WORK ITEM =
Retype the entries below without any change.

SUPPLIED DATA =
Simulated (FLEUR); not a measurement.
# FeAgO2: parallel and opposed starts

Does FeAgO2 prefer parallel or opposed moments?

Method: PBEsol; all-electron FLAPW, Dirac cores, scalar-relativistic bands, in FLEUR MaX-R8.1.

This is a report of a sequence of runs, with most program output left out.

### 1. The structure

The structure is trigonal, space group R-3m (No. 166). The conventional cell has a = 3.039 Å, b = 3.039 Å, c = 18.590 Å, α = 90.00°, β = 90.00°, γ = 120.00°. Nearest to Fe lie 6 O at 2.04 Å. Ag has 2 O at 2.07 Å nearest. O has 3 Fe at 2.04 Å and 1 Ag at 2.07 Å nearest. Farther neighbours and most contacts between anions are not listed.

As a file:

RESULT =
Simulated (FLEUR); not a measurement.
# FeAgO2: parallel and opposed starts

Does FeAgO2 prefer parallel or opposed moments?

Method: PBEsol; all-electron FLAPW, Dirac cores, scalar-relativistic bands, in FLEUR MaX-R8.1.

This is a report of a sequence of runs, with most program output left out.

### 1. The structure

The structure is trigonal, space group R-3m (No. 166). The conventional cell has a = 3.039 Å, b = 3.039 Å, c = 18.590 Å, α = 90.00°, β = 90.00°, γ = 120.00°. Nearest to Fe lie 6 O at 2.04 Å. Ag has 2 O at 2.07 Å nearest. O has 3 Fe at 2.04 Å and 1 Ag at 2.07 Å nearest. Farther neighbours and most contacts between anions are not listed.

As a file:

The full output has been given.